Set down the material exactly as given, please, from its first line through the line that includes "HOMO and LUMO?".

%%
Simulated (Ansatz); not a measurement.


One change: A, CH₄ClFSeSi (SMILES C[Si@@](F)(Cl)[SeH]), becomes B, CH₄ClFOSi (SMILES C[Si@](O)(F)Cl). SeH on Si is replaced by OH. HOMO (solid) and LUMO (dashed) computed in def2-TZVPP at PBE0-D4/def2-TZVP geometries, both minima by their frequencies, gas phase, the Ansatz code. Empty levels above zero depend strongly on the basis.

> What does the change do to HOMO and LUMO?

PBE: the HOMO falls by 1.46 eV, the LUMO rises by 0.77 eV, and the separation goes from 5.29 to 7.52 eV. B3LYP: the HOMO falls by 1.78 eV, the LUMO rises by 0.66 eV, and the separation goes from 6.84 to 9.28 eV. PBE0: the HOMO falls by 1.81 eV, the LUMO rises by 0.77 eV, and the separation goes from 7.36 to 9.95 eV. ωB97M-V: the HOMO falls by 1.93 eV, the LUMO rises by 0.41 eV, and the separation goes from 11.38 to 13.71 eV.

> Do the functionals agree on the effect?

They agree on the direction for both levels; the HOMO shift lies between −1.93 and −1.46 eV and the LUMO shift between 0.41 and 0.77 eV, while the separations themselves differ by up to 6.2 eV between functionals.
%%

■ PROBLEM SOLUTION ■
Simulated (Ansatz); not a measurement.


One change: A, CH₄ClFSeSi (SMILES C[Si@@](F)(Cl)[SeH]), becomes B, CH₄ClFOSi (SMILES C[Si@](O)(F)Cl). SeH on Si is replaced by OH. HOMO (solid) and LUMO (dashed) computed in def2-TZVPP at PBE0-D4/def2-TZVP geometries, both minima by their frequencies, gas phase, the Ansatz code. Empty levels above zero depend strongly on the basis.

> What does the change do to HOMO and LUMO?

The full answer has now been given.